◆ DATA FOR ANALYSIS
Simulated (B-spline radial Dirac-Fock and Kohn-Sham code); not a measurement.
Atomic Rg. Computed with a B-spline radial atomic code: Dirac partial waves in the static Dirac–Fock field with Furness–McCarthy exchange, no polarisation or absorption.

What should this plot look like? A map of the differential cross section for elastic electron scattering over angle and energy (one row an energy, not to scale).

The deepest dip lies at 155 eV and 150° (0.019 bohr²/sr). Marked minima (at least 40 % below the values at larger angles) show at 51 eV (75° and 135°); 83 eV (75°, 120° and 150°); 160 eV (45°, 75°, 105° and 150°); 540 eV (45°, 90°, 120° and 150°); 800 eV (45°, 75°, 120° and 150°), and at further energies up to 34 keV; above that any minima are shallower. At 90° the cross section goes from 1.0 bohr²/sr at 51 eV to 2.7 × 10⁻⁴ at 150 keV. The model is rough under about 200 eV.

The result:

◆ WORK INSTRUCTION
The records above are to be repeated in full, word for word.

◆ ANSWER AREA
Simulated (B-spline radial Dirac-Fock and Kohn-Sham code); not a measurement.
Atomic Rg. Computed with a B-spline radial atomic code: Dirac partial waves in the static Dirac–Fock field with Furness–McCarthy exchange, no polarisation or absorption.

What should this plot look like? A map of the differential cross section for elastic electron scattering over angle and energy (one row an energy, not to scale).

The deepest dip lies at 155 eV and 150° (0.019 bohr²/sr). Marked minima (at least 40 % below the values at larger angles) show at 51 eV (75° and 135°); 83 eV (75°, 120° and 150°); 160 eV (45°, 75°, 105° and 150°); 540 eV (45°, 90°, 120° and 150°); 800 eV (45°, 75°, 120° and 150°), and at further energies up to 34 keV; above that any minima are shallower. At 90° the cross section goes from 1.0 bohr²/sr at 51 eV to 2.7 × 10⁻⁴ at 150 keV. The model is rough under about 200 eV.

The result:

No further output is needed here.